**ASSIGNED TASK**
Please copy, exactly as they appear below, the lines from the one containing "Machine: 1 thread" through the one containing "0.01 Å) | P1 (1) |".

__________

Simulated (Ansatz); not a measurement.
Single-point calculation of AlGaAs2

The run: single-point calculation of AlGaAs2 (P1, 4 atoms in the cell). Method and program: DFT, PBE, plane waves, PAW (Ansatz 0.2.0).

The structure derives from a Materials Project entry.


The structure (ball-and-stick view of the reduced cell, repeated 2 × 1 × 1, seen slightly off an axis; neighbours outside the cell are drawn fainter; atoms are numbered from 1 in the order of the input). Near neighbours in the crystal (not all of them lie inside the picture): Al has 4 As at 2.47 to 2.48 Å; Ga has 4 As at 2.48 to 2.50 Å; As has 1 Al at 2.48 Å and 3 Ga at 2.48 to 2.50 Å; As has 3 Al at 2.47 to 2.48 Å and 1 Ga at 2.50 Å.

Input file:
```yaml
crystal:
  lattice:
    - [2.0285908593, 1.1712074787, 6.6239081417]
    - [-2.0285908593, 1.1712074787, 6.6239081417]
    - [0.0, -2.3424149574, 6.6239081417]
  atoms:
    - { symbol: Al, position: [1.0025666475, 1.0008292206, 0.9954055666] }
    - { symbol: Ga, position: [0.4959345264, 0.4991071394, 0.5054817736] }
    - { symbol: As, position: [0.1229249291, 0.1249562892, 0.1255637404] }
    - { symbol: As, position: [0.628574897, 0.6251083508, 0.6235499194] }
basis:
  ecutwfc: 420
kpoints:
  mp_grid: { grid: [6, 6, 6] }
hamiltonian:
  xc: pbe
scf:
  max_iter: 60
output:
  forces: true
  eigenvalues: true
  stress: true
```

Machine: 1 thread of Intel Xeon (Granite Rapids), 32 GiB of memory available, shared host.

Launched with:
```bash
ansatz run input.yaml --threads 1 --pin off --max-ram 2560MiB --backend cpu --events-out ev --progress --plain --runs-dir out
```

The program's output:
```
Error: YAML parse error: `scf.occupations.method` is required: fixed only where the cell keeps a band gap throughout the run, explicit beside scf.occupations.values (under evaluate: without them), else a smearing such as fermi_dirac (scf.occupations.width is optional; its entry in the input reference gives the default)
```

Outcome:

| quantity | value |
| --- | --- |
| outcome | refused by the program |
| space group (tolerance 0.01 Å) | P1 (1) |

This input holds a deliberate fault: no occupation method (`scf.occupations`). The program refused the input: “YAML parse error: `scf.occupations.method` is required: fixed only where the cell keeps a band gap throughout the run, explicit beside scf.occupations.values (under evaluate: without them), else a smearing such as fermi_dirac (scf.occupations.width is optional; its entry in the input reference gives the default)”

__________

**RESPONSE BOX**
Machine: 1 thread of Intel Xeon (Granite Rapids), 32 GiB of memory available, shared host.

Launched with:
```bash
ansatz run input.yaml --threads 1 --pin off --max-ram 2560MiB --backend cpu --events-out ev --progress --plain --runs-dir out
```

The program's output:
```
Error: YAML parse error: `scf.occupations.method` is required: fixed only where the cell keeps a band gap throughout the run, explicit beside scf.occupations.values (under evaluate: without them), else a smearing such as fermi_dirac (scf.occupations.width is optional; its entry in the input reference gives the default)
```

Outcome:

| quantity | value |
| --- | --- |
| outcome | refused by the program |
| space group (tolerance 0.01 Å) | P1 (1) |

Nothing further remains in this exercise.